Data under study:
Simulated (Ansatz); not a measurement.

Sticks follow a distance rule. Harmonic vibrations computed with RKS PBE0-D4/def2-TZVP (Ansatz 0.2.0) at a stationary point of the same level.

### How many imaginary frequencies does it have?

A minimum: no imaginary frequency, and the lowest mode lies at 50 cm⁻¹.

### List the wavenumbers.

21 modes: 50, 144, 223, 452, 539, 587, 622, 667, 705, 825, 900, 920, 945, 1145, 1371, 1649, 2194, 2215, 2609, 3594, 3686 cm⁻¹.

Assigned task: Copy out all of the material, word for word.

Answer section:
Simulated (Ansatz); not a measurement.

Sticks follow a distance rule. Harmonic vibrations computed with RKS PBE0-D4/def2-TZVP (Ansatz 0.2.0) at a stationary point of the same level.

### How many imaginary frequencies does it have?

A minimum: no imaginary frequency, and the lowest mode lies at 50 cm⁻¹.

### List the wavenumbers.

21 modes: 50, 144, 223, 452, 539, 587, 622, 667, 705, 825, 900, 920, 945, 1145, 1371, 1649, 2194, 2215, 2609, 3594, 3686 cm⁻¹.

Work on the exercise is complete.